* _WORK INSTRUCTION_: Would you print the records below without changing anything?

* _STORED DATA_:
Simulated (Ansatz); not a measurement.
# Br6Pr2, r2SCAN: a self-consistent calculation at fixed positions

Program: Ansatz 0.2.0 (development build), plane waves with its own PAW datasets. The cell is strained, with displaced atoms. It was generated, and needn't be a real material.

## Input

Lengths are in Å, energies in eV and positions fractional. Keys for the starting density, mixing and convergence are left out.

* _WORKED SOLUTION_:
Simulated (Ansatz); not a measurement.
# Br6Pr2, r2SCAN: a self-consistent calculation at fixed positions

Program: Ansatz 0.2.0 (development build), plane waves with its own PAW datasets. The cell is strained, with displaced atoms. It was generated, and needn't be a real material.

## Input

Lengths are in Å, energies in eV and positions fractional. Keys for the starting density, mixing and convergence are left out.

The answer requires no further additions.